== Given entries

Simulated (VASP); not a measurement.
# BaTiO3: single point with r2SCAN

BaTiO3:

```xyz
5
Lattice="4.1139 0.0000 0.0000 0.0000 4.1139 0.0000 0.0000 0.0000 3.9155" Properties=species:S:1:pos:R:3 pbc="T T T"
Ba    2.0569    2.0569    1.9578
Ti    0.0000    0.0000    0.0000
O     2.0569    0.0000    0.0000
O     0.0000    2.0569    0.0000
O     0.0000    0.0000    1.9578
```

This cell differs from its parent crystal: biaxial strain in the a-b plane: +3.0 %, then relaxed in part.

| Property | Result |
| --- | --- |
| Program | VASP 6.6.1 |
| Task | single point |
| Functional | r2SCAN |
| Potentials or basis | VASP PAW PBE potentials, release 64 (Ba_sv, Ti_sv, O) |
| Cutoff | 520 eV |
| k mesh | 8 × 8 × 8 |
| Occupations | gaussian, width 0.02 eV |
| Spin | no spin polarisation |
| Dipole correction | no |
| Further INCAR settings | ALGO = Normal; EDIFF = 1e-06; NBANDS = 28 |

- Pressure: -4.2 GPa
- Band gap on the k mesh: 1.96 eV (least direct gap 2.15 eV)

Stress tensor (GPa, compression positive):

====

> [Work instruction]:
Return the lines of the listing above exactly as they appear, starting with the first and stopping after the line that holds "- Band gap on".

> [Exercise response]:
Simulated (VASP); not a measurement.
# BaTiO3: single point with r2SCAN

BaTiO3:

```xyz
5
Lattice="4.1139 0.0000 0.0000 0.0000 4.1139 0.0000 0.0000 0.0000 3.9155" Properties=species:S:1:pos:R:3 pbc="T T T"
Ba    2.0569    2.0569    1.9578
Ti    0.0000    0.0000    0.0000
O     2.0569    0.0000    0.0000
O     0.0000    2.0569    0.0000
O     0.0000    0.0000    1.9578
```

This cell differs from its parent crystal: biaxial strain in the a-b plane: +3.0 %, then relaxed in part.

| Property | Result |
| --- | --- |
| Program | VASP 6.6.1 |
| Task | single point |
| Functional | r2SCAN |
| Potentials or basis | VASP PAW PBE potentials, release 64 (Ba_sv, Ti_sv, O) |
| Cutoff | 520 eV |
| k mesh | 8 × 8 × 8 |
| Occupations | gaussian, width 0.02 eV |
| Spin | no spin polarisation |
| Dipole correction | no |
| Further INCAR settings | ALGO = Normal; EDIFF = 1e-06; NBANDS = 28 |

- Pressure: -4.2 GPa
- Band gap on the k mesh: 1.96 eV (least direct gap 2.15 eV)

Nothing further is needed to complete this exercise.